**Exercise:** Extract the first line through the line containing "- Spin: not polarised" from the listing below, exactly as written.

%%
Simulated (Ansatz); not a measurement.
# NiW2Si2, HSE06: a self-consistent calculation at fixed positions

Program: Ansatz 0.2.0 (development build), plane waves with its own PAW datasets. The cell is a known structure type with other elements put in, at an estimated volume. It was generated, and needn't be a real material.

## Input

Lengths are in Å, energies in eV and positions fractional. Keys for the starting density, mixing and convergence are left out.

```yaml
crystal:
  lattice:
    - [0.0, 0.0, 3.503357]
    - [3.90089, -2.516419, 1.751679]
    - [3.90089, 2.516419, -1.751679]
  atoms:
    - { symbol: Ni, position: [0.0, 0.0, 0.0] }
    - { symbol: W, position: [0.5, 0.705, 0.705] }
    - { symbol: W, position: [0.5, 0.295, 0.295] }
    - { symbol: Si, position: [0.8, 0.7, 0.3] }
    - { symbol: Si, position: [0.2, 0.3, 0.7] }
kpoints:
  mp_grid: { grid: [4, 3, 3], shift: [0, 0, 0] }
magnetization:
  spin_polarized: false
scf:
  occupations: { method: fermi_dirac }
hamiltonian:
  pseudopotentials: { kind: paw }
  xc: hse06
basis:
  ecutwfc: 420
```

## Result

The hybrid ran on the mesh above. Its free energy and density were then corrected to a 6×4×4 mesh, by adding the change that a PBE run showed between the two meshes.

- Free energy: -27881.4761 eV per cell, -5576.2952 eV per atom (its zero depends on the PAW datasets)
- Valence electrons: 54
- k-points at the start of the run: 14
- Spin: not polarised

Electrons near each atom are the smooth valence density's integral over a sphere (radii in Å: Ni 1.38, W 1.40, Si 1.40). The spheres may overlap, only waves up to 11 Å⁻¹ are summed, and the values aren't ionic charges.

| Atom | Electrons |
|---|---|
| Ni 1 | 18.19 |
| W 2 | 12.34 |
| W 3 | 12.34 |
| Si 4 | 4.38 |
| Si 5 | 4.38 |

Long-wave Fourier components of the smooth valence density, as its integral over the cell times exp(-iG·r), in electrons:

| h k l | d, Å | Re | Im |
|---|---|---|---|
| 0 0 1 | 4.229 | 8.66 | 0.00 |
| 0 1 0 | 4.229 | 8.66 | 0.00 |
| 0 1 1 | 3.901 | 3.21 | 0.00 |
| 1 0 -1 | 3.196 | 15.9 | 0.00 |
%%

**Your solution:**
Simulated (Ansatz); not a measurement.
# NiW2Si2, HSE06: a self-consistent calculation at fixed positions

Program: Ansatz 0.2.0 (development build), plane waves with its own PAW datasets. The cell is a known structure type with other elements put in, at an estimated volume. It was generated, and needn't be a real material.

## Input

Lengths are in Å, energies in eV and positions fractional. Keys for the starting density, mixing and convergence are left out.

```yaml
crystal:
  lattice:
    - [0.0, 0.0, 3.503357]
    - [3.90089, -2.516419, 1.751679]
    - [3.90089, 2.516419, -1.751679]
  atoms:
    - { symbol: Ni, position: [0.0, 0.0, 0.0] }
    - { symbol: W, position: [0.5, 0.705, 0.705] }
    - { symbol: W, position: [0.5, 0.295, 0.295] }
    - { symbol: Si, position: [0.8, 0.7, 0.3] }
    - { symbol: Si, position: [0.2, 0.3, 0.7] }
kpoints:
  mp_grid: { grid: [4, 3, 3], shift: [0, 0, 0] }
magnetization:
  spin_polarized: false
scf:
  occupations: { method: fermi_dirac }
hamiltonian:
  pseudopotentials: { kind: paw }
  xc: hse06
basis:
  ecutwfc: 420
```

## Result

The hybrid ran on the mesh above. Its free energy and density were then corrected to a 6×4×4 mesh, by adding the change that a PBE run showed between the two meshes.

- Free energy: -27881.4761 eV per cell, -5576.2952 eV per atom (its zero depends on the PAW datasets)
- Valence electrons: 54
- k-points at the start of the run: 14
- Spin: not polarised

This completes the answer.